Assignment: All lines of the following material must be written out exactly as they appear.

Data records:
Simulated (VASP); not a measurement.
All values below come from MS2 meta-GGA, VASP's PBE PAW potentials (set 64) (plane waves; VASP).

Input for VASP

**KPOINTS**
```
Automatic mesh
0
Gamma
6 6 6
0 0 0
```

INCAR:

Answer area:
Simulated (VASP); not a measurement.
All values below come from MS2 meta-GGA, VASP's PBE PAW potentials (set 64) (plane waves; VASP).

Input for VASP

**KPOINTS**
```
Automatic mesh
0
Gamma
6 6 6
0 0 0
```

INCAR:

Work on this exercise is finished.